=== Data supplied ===
════════════════════

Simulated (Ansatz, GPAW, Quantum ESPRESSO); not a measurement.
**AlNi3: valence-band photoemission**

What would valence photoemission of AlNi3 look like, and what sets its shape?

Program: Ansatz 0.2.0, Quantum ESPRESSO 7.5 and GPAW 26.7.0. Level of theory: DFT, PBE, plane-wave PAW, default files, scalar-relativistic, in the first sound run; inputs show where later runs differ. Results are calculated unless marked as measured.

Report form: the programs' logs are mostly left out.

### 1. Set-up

════════════════════

=== Work instruction ===
Would you write out the full set of records above without alteration?

=== Task solution ===
Simulated (Ansatz, GPAW, Quantum ESPRESSO); not a measurement.
**AlNi3: valence-band photoemission**

What would valence photoemission of AlNi3 look like, and what sets its shape?

Program: Ansatz 0.2.0, Quantum ESPRESSO 7.5 and GPAW 26.7.0. Level of theory: DFT, PBE, plane-wave PAW, default files, scalar-relativistic, in the first sound run; inputs show where later runs differ. Results are calculated unless marked as measured.

Report form: the programs' logs are mostly left out.

### 1. Set-up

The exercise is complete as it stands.